### Work instruction
The answer should contain every entry below, copied exactly.

────────────────────────────────────────
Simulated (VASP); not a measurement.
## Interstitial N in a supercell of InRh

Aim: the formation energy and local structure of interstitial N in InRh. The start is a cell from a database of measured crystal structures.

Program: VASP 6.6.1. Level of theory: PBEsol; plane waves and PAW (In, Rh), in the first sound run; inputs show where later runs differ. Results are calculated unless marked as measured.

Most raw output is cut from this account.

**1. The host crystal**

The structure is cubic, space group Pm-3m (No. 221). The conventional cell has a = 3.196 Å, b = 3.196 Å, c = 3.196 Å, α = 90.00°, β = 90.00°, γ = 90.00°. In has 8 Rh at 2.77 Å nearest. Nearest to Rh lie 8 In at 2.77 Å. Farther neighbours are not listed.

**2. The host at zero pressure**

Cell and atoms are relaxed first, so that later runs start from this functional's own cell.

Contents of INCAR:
────────────────────────────────────────

### Task result
Simulated (VASP); not a measurement.
## Interstitial N in a supercell of InRh

Aim: the formation energy and local structure of interstitial N in InRh. The start is a cell from a database of measured crystal structures.

Program: VASP 6.6.1. Level of theory: PBEsol; plane waves and PAW (In, Rh), in the first sound run; inputs show where later runs differ. Results are calculated unless marked as measured.

Most raw output is cut from this account.

**1. The host crystal**

The structure is cubic, space group Pm-3m (No. 221). The conventional cell has a = 3.196 Å, b = 3.196 Å, c = 3.196 Å, α = 90.00°, β = 90.00°, γ = 90.00°. In has 8 Rh at 2.77 Å nearest. Nearest to Rh lie 8 In at 2.77 Å. Farther neighbours are not listed.

**2. The host at zero pressure**

Cell and atoms are relaxed first, so that later runs start from this functional's own cell.

Contents of INCAR:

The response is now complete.